Material supplied
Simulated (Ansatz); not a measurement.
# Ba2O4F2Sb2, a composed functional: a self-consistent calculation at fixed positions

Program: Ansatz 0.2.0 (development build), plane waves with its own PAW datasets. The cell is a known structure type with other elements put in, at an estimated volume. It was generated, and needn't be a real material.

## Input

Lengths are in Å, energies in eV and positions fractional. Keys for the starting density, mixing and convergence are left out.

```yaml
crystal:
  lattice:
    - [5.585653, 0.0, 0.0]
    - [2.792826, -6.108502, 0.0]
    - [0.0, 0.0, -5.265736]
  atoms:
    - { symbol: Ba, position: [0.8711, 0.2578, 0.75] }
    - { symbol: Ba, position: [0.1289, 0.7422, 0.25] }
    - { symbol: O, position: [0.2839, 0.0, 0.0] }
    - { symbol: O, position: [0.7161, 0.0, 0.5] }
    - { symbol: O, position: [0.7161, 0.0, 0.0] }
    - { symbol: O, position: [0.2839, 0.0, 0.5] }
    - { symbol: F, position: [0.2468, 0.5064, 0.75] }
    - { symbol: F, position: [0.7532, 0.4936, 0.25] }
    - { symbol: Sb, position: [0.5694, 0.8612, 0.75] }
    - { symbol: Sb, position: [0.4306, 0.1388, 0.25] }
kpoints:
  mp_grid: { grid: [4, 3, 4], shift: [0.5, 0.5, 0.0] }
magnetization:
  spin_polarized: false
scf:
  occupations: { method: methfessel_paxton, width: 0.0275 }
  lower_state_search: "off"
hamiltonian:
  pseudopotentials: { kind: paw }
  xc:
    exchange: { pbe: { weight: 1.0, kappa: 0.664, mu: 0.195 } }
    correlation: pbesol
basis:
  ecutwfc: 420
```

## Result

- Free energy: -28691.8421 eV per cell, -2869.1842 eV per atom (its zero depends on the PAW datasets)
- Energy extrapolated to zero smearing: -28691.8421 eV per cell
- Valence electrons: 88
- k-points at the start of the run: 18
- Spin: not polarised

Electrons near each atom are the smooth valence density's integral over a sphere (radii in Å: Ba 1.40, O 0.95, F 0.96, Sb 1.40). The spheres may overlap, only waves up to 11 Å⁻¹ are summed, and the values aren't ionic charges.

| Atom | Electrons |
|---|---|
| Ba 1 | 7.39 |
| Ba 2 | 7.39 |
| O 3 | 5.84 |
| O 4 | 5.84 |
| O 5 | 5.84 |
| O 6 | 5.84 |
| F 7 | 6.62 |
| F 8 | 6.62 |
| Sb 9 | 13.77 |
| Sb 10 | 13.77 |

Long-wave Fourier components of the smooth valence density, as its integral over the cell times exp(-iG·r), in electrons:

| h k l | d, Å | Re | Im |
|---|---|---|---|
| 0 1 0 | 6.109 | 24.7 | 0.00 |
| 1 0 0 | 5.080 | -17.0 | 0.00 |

Assigned task
What you return should be the lines from the start of the data through the line with "# Ba2O4F2Sb2, a", quoted exactly and nothing more.

Written response
Simulated (Ansatz); not a measurement.
# Ba2O4F2Sb2, a composed functional: a self-consistent calculation at fixed positions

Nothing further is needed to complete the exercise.